• GIVEN INFORMATION:
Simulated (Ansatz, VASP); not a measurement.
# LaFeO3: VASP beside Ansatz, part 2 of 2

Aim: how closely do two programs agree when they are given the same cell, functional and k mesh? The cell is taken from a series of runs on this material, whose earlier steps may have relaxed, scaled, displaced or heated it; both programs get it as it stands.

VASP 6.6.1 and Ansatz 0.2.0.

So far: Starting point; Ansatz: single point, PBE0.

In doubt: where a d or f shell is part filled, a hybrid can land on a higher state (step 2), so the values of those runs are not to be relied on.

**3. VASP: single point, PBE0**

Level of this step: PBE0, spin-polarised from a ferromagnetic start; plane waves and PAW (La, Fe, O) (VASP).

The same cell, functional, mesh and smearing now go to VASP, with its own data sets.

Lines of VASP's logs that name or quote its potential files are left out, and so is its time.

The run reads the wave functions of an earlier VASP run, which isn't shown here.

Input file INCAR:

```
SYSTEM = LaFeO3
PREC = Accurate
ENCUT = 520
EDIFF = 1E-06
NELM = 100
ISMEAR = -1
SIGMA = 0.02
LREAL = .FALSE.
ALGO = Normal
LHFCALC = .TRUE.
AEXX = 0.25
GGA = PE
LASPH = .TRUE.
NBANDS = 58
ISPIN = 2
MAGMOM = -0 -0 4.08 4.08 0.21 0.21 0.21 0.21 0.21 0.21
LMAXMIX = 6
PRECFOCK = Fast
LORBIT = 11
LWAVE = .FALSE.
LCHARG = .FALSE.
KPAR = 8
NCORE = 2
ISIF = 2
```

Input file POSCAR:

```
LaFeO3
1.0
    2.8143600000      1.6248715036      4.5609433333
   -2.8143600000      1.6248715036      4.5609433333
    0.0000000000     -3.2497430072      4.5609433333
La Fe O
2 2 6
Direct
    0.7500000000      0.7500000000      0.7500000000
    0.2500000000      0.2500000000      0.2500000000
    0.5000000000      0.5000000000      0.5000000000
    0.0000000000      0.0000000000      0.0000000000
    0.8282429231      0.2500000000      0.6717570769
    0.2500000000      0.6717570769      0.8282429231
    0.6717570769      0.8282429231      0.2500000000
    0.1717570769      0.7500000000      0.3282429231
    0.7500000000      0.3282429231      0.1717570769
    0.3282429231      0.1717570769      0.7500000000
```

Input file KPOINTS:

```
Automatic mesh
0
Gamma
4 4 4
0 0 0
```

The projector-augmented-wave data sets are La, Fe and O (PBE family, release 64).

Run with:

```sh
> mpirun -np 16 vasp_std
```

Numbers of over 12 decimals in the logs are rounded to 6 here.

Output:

• ASSIGNED TASK:
Begin at the line above that has "In doubt: where" and stop after the line that has "single point, PBE0**", copying each line exactly and adding nothing else.

• YOUR RESPONSE:
In doubt: where a d or f shell is part filled, a hybrid can land on a higher state (step 2), so the values of those runs are not to be relied on.

**3. VASP: single point, PBE0**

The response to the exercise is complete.